BEGIN

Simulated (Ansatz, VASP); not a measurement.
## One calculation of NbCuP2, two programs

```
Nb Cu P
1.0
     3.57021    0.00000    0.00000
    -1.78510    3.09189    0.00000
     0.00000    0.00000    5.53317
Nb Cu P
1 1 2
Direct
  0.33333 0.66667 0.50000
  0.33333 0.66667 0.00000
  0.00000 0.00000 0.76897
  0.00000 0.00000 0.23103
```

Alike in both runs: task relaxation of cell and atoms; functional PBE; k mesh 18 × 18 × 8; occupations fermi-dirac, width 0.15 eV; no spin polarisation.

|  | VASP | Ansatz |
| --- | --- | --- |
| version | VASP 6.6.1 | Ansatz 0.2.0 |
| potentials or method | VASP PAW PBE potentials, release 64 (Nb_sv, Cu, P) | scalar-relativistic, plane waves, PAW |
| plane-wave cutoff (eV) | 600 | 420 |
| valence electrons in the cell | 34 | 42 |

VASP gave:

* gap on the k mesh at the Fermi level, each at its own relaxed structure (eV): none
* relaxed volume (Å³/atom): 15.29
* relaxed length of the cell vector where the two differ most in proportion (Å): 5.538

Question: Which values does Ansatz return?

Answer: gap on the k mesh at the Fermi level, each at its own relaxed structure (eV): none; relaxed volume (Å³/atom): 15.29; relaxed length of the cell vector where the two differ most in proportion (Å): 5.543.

END

WORK TASK -> Begin with the first line of the listing above and write out each line exactly, ending with the line that contains "Question: Which values does Ansatz return?".

RESPONSE ->
Simulated (Ansatz, VASP); not a measurement.
## One calculation of NbCuP2, two programs

```
Nb Cu P
1.0
     3.57021    0.00000    0.00000
    -1.78510    3.09189    0.00000
     0.00000    0.00000    5.53317
Nb Cu P
1 1 2
Direct
  0.33333 0.66667 0.50000
  0.33333 0.66667 0.00000
  0.00000 0.00000 0.76897
  0.00000 0.00000 0.23103
```

Alike in both runs: task relaxation of cell and atoms; functional PBE; k mesh 18 × 18 × 8; occupations fermi-dirac, width 0.15 eV; no spin polarisation.

|  | VASP | Ansatz |
| --- | --- | --- |
| version | VASP 6.6.1 | Ansatz 0.2.0 |
| potentials or method | VASP PAW PBE potentials, release 64 (Nb_sv, Cu, P) | scalar-relativistic, plane waves, PAW |
| plane-wave cutoff (eV) | 600 | 420 |
| valence electrons in the cell | 34 | 42 |

VASP gave:

* gap on the k mesh at the Fermi level, each at its own relaxed structure (eV): none
* relaxed volume (Å³/atom): 15.29
* relaxed length of the cell vector where the two differ most in proportion (Å): 5.538

Question: Which values does Ansatz return?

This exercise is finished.